BRIEF. Quote only the lines from the top of the listing below down to and including the line with "POTCAR, in this".

SUPPLIED DATA.
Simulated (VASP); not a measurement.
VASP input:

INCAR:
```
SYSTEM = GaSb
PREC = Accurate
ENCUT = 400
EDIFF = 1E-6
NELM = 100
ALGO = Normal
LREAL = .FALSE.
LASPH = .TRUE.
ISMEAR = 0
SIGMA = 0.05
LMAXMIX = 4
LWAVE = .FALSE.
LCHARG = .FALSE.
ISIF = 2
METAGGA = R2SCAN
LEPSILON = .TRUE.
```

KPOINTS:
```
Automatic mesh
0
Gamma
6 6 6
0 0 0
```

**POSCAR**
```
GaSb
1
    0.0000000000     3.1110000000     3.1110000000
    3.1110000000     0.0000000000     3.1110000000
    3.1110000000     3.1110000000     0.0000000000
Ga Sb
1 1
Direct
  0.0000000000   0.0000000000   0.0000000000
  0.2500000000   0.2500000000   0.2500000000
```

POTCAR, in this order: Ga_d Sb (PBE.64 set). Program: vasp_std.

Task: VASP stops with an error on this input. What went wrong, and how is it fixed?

ANSWER SPACE.
Simulated (VASP); not a measurement.
VASP input:

INCAR:
```
SYSTEM = GaSb
PREC = Accurate
ENCUT = 400
EDIFF = 1E-6
NELM = 100
ALGO = Normal
LREAL = .FALSE.
LASPH = .TRUE.
ISMEAR = 0
SIGMA = 0.05
LMAXMIX = 4
LWAVE = .FALSE.
LCHARG = .FALSE.
ISIF = 2
METAGGA = R2SCAN
LEPSILON = .TRUE.
```

KPOINTS:
```
Automatic mesh
0
Gamma
6 6 6
0 0 0
```

**POSCAR**
```
GaSb
1
    0.0000000000     3.1110000000     3.1110000000
    3.1110000000     0.0000000000     3.1110000000
    3.1110000000     3.1110000000     0.0000000000
Ga Sb
1 1
Direct
  0.0000000000   0.0000000000   0.0000000000
  0.2500000000   0.2500000000   0.2500000000
```

POTCAR, in this order: Ga_d Sb (PBE.64 set). Program: vasp_std.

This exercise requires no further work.